> [Data for analysis]
□ □ □ □ □ □ □

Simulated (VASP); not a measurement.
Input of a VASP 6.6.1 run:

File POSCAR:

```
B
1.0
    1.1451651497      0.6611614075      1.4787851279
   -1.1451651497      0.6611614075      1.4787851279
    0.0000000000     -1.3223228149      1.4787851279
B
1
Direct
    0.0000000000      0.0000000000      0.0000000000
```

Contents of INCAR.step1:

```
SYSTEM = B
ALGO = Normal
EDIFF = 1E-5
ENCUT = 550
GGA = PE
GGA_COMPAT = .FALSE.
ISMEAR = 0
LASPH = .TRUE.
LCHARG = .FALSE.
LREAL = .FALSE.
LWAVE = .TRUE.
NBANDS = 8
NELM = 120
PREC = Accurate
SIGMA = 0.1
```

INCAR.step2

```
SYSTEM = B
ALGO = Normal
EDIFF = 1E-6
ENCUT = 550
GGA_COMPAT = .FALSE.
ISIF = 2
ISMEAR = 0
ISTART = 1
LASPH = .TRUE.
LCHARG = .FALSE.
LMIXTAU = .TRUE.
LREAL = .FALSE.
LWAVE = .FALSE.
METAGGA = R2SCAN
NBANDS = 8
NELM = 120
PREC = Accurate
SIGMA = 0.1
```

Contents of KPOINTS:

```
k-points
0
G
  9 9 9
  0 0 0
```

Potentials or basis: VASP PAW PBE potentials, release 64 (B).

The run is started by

□ □ □ □ □ □ □

> [Requirement]
Print all the data above word for word.

> [Task result]
Simulated (VASP); not a measurement.
Input of a VASP 6.6.1 run:

File POSCAR:

```
B
1.0
    1.1451651497      0.6611614075      1.4787851279
   -1.1451651497      0.6611614075      1.4787851279
    0.0000000000     -1.3223228149      1.4787851279
B
1
Direct
    0.0000000000      0.0000000000      0.0000000000
```

Contents of INCAR.step1:

```
SYSTEM = B
ALGO = Normal
EDIFF = 1E-5
ENCUT = 550
GGA = PE
GGA_COMPAT = .FALSE.
ISMEAR = 0
LASPH = .TRUE.
LCHARG = .FALSE.
LREAL = .FALSE.
LWAVE = .TRUE.
NBANDS = 8
NELM = 120
PREC = Accurate
SIGMA = 0.1
```

INCAR.step2

```
SYSTEM = B
ALGO = Normal
EDIFF = 1E-6
ENCUT = 550
GGA_COMPAT = .FALSE.
ISIF = 2
ISMEAR = 0
ISTART = 1
LASPH = .TRUE.
LCHARG = .FALSE.
LMIXTAU = .TRUE.
LREAL = .FALSE.
LWAVE = .FALSE.
METAGGA = R2SCAN
NBANDS = 8
NELM = 120
PREC = Accurate
SIGMA = 0.1
```

Contents of KPOINTS:

```
k-points
0
G
  9 9 9
  0 0 0
```

Potentials or basis: VASP PAW PBE potentials, release 64 (B).

The run is started by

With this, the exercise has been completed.